Work instruction | Give back exactly the lines from the start of the listing to the line containing "Wanted: the out-of-plane", inclusive, and nothing beyond them.

· · · ·
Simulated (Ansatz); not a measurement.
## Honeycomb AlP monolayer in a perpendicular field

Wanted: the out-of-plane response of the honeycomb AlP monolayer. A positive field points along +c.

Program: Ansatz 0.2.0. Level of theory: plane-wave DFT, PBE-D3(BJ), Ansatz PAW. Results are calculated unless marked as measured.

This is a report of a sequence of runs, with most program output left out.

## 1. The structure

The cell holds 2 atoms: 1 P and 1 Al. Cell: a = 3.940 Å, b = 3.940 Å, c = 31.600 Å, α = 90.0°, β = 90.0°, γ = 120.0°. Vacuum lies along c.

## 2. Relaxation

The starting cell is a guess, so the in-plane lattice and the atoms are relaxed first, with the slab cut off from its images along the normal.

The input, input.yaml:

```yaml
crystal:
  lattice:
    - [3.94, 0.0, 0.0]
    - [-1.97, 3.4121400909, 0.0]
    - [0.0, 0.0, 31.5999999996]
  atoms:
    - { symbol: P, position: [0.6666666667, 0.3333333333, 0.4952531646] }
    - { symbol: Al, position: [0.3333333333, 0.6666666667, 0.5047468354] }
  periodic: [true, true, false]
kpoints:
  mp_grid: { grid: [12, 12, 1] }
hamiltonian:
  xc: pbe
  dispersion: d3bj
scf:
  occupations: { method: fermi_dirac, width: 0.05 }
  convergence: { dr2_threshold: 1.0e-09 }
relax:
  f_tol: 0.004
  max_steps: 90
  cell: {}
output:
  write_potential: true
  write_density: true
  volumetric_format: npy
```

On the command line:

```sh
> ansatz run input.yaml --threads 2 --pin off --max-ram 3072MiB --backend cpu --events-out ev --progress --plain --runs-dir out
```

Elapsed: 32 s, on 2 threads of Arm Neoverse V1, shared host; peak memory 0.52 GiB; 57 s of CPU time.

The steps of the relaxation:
· · · ·

Answer section |
Simulated (Ansatz); not a measurement.
## Honeycomb AlP monolayer in a perpendicular field

Wanted: the out-of-plane response of the honeycomb AlP monolayer. A positive field points along +c.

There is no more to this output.